Task item:
Write out the data that follows. Keep every character unchanged.

Dataset:
########

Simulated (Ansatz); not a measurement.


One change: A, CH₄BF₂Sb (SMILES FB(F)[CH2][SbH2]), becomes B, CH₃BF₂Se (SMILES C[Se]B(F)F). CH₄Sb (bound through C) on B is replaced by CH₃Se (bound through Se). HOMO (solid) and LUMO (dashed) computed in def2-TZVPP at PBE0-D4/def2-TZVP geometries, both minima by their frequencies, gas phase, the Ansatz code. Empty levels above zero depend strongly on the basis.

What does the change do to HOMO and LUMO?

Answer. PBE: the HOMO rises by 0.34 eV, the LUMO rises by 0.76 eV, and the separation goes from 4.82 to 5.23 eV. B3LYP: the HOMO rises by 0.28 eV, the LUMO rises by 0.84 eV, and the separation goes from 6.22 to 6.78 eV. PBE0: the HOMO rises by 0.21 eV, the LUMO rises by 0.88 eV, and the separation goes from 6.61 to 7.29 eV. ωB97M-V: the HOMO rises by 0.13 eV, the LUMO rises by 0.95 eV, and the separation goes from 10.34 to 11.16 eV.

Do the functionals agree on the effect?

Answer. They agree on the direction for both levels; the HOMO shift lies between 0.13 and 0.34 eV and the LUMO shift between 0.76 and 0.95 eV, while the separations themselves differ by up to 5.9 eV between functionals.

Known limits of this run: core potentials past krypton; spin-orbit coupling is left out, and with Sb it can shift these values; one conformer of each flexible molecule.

########

Answer area:
Simulated (Ansatz); not a measurement.


One change: A, CH₄BF₂Sb (SMILES FB(F)[CH2][SbH2]), becomes B, CH₃BF₂Se (SMILES C[Se]B(F)F). CH₄Sb (bound through C) on B is replaced by CH₃Se (bound through Se). HOMO (solid) and LUMO (dashed) computed in def2-TZVPP at PBE0-D4/def2-TZVP geometries, both minima by their frequencies, gas phase, the Ansatz code. Empty levels above zero depend strongly on the basis.

What does the change do to HOMO and LUMO?

Answer. PBE: the HOMO rises by 0.34 eV, the LUMO rises by 0.76 eV, and the separation goes from 4.82 to 5.23 eV. B3LYP: the HOMO rises by 0.28 eV, the LUMO rises by 0.84 eV, and the separation goes from 6.22 to 6.78 eV. PBE0: the HOMO rises by 0.21 eV, the LUMO rises by 0.88 eV, and the separation goes from 6.61 to 7.29 eV. ωB97M-V: the HOMO rises by 0.13 eV, the LUMO rises by 0.95 eV, and the separation goes from 10.34 to 11.16 eV.

Do the functionals agree on the effect?

Answer. They agree on the direction for both levels; the HOMO shift lies between 0.13 and 0.34 eV and the LUMO shift between 0.76 and 0.95 eV, while the separations themselves differ by up to 5.9 eV between functionals.

Known limits of this run: core potentials past krypton; spin-orbit coupling is left out, and with Sb it can shift these values; one conformer of each flexible molecule.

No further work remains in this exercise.